BEGIN Available data

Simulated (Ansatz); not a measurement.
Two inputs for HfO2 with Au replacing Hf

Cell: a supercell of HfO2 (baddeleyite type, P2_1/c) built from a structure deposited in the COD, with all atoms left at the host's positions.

END Available data

> **Task item**
Make an exact copy of all the entries above.

> **Result**
Simulated (Ansatz); not a measurement.
Two inputs for HfO2 with Au replacing Hf

Cell: a supercell of HfO2 (baddeleyite type, P2_1/c) built from a structure deposited in the COD, with all atoms left at the host's positions.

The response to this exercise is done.